Work instruction – Lines below starting with the line with "Alike in both" and going on through the line with "A: gap on the" must be output exactly; the rest of the records must be left out.

The data –
□ □ □ □
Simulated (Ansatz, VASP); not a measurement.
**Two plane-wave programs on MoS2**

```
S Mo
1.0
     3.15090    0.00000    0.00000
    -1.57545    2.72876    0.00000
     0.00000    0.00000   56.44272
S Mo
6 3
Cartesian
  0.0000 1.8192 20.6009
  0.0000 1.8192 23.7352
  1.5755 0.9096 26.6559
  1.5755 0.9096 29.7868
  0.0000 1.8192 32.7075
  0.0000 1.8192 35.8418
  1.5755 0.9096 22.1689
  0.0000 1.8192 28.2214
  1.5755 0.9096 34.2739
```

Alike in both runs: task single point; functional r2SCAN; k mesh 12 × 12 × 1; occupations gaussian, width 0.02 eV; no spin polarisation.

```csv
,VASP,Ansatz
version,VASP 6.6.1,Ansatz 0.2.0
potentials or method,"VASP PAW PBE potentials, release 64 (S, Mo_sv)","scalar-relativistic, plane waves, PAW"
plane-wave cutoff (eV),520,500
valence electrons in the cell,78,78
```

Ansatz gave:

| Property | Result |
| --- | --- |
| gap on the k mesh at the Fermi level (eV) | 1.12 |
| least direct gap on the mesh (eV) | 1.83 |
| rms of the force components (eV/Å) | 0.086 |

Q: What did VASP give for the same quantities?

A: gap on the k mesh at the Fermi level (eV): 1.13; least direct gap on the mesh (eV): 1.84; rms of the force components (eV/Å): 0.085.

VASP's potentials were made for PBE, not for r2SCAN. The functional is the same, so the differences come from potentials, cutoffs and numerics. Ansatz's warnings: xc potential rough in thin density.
□ □ □ □

Written response –
Alike in both runs: task single point; functional r2SCAN; k mesh 12 × 12 × 1; occupations gaussian, width 0.02 eV; no spin polarisation.

```csv
,VASP,Ansatz
version,VASP 6.6.1,Ansatz 0.2.0
potentials or method,"VASP PAW PBE potentials, release 64 (S, Mo_sv)","scalar-relativistic, plane waves, PAW"
plane-wave cutoff (eV),520,500
valence electrons in the cell,78,78
```

Ansatz gave:

| Property | Result |
| --- | --- |
| gap on the k mesh at the Fermi level (eV) | 1.12 |
| least direct gap on the mesh (eV) | 1.83 |
| rms of the force components (eV/Å) | 0.086 |

Q: What did VASP give for the same quantities?

A: gap on the k mesh at the Fermi level (eV): 1.13; least direct gap on the mesh (eV): 1.84; rms of the force components (eV/Å): 0.085.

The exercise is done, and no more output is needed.